Transcribe word for word the lines below from the line with "11.09 | 11.92 |" through the line with "Wall time 9.6", ends included.

-- DATA SHOWN follows --

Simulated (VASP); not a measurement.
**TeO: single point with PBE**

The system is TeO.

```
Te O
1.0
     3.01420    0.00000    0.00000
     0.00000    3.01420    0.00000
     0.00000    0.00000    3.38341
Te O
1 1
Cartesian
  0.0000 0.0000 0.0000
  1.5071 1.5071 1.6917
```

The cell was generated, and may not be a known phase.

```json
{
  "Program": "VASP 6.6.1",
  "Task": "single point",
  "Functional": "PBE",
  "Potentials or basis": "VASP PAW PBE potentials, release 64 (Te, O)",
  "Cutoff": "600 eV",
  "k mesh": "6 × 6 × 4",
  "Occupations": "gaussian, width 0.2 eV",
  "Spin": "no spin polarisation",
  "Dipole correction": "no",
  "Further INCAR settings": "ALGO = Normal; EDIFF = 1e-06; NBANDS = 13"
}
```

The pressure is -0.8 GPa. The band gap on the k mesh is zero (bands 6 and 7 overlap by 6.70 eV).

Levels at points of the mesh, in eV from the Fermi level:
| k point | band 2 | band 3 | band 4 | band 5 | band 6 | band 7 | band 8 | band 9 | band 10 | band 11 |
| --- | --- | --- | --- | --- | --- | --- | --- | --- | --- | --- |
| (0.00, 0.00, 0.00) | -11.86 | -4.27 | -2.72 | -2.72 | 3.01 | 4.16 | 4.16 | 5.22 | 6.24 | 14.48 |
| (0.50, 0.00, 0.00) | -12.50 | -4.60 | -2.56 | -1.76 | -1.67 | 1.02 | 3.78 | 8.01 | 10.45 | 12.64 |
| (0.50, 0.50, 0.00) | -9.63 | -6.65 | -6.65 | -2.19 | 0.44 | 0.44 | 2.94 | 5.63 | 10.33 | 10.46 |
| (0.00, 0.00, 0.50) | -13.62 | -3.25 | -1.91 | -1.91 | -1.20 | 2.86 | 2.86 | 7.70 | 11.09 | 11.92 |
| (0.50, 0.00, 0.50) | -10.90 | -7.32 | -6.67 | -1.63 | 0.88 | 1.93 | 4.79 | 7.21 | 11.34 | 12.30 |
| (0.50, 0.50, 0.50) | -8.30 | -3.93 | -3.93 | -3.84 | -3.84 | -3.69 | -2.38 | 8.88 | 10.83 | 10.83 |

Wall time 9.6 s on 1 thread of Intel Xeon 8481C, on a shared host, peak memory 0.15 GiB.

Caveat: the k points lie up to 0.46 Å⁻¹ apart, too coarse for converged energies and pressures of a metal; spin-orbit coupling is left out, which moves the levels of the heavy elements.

-- DATA SHOWN concluded --

> **TASK RESPONSE**
| (0.00, 0.00, 0.50) | -13.62 | -3.25 | -1.91 | -1.91 | -1.20 | 2.86 | 2.86 | 7.70 | 11.09 | 11.92 |
| (0.50, 0.00, 0.50) | -10.90 | -7.32 | -6.67 | -1.63 | 0.88 | 1.93 | 4.79 | 7.21 | 11.34 | 12.30 |
| (0.50, 0.50, 0.50) | -8.30 | -3.93 | -3.93 | -3.84 | -3.84 | -3.69 | -2.38 | 8.88 | 10.83 | 10.83 |

Wall time 9.6 s on 1 thread of Intel Xeon 8481C, on a shared host, peak memory 0.15 GiB.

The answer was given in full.